---------- Data section

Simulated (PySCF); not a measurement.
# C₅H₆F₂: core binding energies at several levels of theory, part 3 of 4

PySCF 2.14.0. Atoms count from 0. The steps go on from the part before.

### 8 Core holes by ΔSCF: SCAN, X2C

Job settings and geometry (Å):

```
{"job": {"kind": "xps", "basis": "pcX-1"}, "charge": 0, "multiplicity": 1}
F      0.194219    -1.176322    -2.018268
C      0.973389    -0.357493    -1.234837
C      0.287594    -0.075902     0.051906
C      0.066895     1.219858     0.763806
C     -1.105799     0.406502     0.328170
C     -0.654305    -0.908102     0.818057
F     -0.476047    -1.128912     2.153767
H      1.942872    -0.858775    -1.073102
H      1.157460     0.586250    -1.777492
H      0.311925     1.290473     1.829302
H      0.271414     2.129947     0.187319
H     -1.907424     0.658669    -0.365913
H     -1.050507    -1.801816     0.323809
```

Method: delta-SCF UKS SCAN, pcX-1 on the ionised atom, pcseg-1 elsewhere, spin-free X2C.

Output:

--------------------

Assigned task:
Beginning with the line above that contains "Job settings and", copy each line exactly up to and including the line that contains "Method: delta-SCF UKS", and go no further.

Written reply:
Job settings and geometry (Å):

```
{"job": {"kind": "xps", "basis": "pcX-1"}, "charge": 0, "multiplicity": 1}
F      0.194219    -1.176322    -2.018268
C      0.973389    -0.357493    -1.234837
C      0.287594    -0.075902     0.051906
C      0.066895     1.219858     0.763806
C     -1.105799     0.406502     0.328170
C     -0.654305    -0.908102     0.818057
F     -0.476047    -1.128912     2.153767
H      1.942872    -0.858775    -1.073102
H      1.157460     0.586250    -1.777492
H      0.311925     1.290473     1.829302
H      0.271414     2.129947     0.187319
H     -1.907424     0.658669    -0.365913
H     -1.050507    -1.801816     0.323809
```

Method: delta-SCF UKS SCAN, pcX-1 on the ionised atom, pcseg-1 elsewhere, spin-free X2C.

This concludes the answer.